======== RECORDED DATA

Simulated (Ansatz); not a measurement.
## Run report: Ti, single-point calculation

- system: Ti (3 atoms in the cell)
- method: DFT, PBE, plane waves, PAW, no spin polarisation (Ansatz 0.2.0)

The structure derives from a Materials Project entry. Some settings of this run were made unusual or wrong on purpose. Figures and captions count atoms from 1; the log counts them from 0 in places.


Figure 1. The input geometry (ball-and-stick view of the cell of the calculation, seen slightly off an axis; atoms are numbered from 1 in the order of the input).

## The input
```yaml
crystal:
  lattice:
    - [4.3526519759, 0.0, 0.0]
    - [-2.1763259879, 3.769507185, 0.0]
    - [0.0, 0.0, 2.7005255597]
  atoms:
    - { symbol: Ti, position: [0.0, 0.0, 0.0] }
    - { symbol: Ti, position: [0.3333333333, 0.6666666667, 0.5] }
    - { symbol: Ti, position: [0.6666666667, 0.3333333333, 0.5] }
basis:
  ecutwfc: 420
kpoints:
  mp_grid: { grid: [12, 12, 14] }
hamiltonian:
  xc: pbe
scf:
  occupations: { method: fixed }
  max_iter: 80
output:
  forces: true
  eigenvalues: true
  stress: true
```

================

- **REQUIREMENT**: All lines from the beginning of the entries through the line marked "The structure derives" are to be output exactly; nothing else belongs in the answer.

- **WRITTEN SOLUTION**:
Simulated (Ansatz); not a measurement.
## Run report: Ti, single-point calculation

- system: Ti (3 atoms in the cell)
- method: DFT, PBE, plane waves, PAW, no spin polarisation (Ansatz 0.2.0)

The structure derives from a Materials Project entry. Some settings of this run were made unusual or wrong on purpose. Figures and captions count atoms from 1; the log counts them from 0 in places.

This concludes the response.